= Beginning of Section =
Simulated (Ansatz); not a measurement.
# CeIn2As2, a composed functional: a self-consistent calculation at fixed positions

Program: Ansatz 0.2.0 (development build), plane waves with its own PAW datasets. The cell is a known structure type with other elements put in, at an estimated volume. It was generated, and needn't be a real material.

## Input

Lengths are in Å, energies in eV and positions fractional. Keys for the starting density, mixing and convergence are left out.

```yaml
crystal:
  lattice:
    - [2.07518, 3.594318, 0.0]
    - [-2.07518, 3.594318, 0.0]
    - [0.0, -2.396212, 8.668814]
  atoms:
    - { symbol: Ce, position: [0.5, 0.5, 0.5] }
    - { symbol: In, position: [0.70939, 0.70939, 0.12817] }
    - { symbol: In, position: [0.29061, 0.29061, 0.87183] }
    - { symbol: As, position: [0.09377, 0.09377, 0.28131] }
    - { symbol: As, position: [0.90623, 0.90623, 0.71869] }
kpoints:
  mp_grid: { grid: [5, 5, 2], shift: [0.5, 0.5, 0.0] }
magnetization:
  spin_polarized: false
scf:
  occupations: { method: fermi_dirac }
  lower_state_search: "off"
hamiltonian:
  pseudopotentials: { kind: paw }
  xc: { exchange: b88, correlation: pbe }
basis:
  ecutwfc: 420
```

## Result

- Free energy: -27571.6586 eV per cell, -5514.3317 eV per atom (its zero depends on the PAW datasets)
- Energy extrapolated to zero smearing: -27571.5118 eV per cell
= End of Section =

- **Work instruction**: Each record must be output exactly, with none omitted.

- **Answer section**:
Simulated (Ansatz); not a measurement.
# CeIn2As2, a composed functional: a self-consistent calculation at fixed positions

Program: Ansatz 0.2.0 (development build), plane waves with its own PAW datasets. The cell is a known structure type with other elements put in, at an estimated volume. It was generated, and needn't be a real material.

## Input

Lengths are in Å, energies in eV and positions fractional. Keys for the starting density, mixing and convergence are left out.

```yaml
crystal:
  lattice:
    - [2.07518, 3.594318, 0.0]
    - [-2.07518, 3.594318, 0.0]
    - [0.0, -2.396212, 8.668814]
  atoms:
    - { symbol: Ce, position: [0.5, 0.5, 0.5] }
    - { symbol: In, position: [0.70939, 0.70939, 0.12817] }
    - { symbol: In, position: [0.29061, 0.29061, 0.87183] }
    - { symbol: As, position: [0.09377, 0.09377, 0.28131] }
    - { symbol: As, position: [0.90623, 0.90623, 0.71869] }
kpoints:
  mp_grid: { grid: [5, 5, 2], shift: [0.5, 0.5, 0.0] }
magnetization:
  spin_polarized: false
scf:
  occupations: { method: fermi_dirac }
  lower_state_search: "off"
hamiltonian:
  pseudopotentials: { kind: paw }
  xc: { exchange: b88, correlation: pbe }
basis:
  ecutwfc: 420
```

## Result

- Free energy: -27571.6586 eV per cell, -5514.3317 eV per atom (its zero depends on the PAW datasets)
- Energy extrapolated to zero smearing: -27571.5118 eV per cell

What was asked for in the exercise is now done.